**Task item**. Nothing but an exact repetition of the listing should be returned.

##############################

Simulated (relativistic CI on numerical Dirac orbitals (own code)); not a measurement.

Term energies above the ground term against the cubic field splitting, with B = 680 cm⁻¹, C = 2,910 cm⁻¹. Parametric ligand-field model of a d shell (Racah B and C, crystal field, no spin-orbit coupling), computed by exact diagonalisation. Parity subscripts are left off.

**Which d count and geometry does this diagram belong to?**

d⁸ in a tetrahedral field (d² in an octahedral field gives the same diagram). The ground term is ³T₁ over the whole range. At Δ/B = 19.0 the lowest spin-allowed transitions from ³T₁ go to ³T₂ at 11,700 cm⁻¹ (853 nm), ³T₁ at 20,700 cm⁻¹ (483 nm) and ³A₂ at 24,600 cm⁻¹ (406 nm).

##############################

**Written solution**.
Simulated (relativistic CI on numerical Dirac orbitals (own code)); not a measurement.

Term energies above the ground term against the cubic field splitting, with B = 680 cm⁻¹, C = 2,910 cm⁻¹. Parametric ligand-field model of a d shell (Racah B and C, crystal field, no spin-orbit coupling), computed by exact diagonalisation. Parity subscripts are left off.

**Which d count and geometry does this diagram belong to?**

d⁸ in a tetrahedral field (d² in an octahedral field gives the same diagram). The ground term is ³T₁ over the whole range. At Δ/B = 19.0 the lowest spin-allowed transitions from ³T₁ go to ³T₂ at 11,700 cm⁻¹ (853 nm), ³T₁ at 20,700 cm⁻¹ (483 nm) and ³A₂ at 24,600 cm⁻¹ (406 nm).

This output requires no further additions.